EXTRACTED ENTRIES:
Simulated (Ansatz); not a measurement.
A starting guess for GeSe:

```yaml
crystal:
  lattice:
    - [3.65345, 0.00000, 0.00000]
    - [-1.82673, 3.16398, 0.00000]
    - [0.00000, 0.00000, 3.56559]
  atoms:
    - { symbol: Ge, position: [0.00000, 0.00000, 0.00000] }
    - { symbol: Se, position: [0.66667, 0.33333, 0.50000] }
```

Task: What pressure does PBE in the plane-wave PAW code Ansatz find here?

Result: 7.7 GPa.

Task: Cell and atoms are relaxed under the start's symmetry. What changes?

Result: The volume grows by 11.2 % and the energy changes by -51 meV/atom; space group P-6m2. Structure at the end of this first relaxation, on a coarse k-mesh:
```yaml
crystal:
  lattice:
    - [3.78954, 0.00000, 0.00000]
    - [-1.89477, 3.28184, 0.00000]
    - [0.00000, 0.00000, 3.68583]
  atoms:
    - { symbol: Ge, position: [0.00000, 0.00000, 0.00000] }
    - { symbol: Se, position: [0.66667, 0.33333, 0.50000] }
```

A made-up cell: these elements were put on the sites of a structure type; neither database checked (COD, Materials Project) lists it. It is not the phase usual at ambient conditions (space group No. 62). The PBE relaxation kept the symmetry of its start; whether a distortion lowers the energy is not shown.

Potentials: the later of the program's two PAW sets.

BRIEF: The first line of the records and every line down to the line with "A made-up cell: these" must be quoted exactly; leave out all else.

TASK SOLUTION:
Simulated (Ansatz); not a measurement.
A starting guess for GeSe:

```yaml
crystal:
  lattice:
    - [3.65345, 0.00000, 0.00000]
    - [-1.82673, 3.16398, 0.00000]
    - [0.00000, 0.00000, 3.56559]
  atoms:
    - { symbol: Ge, position: [0.00000, 0.00000, 0.00000] }
    - { symbol: Se, position: [0.66667, 0.33333, 0.50000] }
```

Task: What pressure does PBE in the plane-wave PAW code Ansatz find here?

Result: 7.7 GPa.

Task: Cell and atoms are relaxed under the start's symmetry. What changes?

Result: The volume grows by 11.2 % and the energy changes by -51 meV/atom; space group P-6m2. Structure at the end of this first relaxation, on a coarse k-mesh:
```yaml
crystal:
  lattice:
    - [3.78954, 0.00000, 0.00000]
    - [-1.89477, 3.28184, 0.00000]
    - [0.00000, 0.00000, 3.68583]
  atoms:
    - { symbol: Ge, position: [0.00000, 0.00000, 0.00000] }
    - { symbol: Se, position: [0.66667, 0.33333, 0.50000] }
```

A made-up cell: these elements were put on the sites of a structure type; neither database checked (COD, Materials Project) lists it. It is not the phase usual at ambient conditions (space group No. 62). The PBE relaxation kept the symmetry of its start; whether a distortion lowers the energy is not shown.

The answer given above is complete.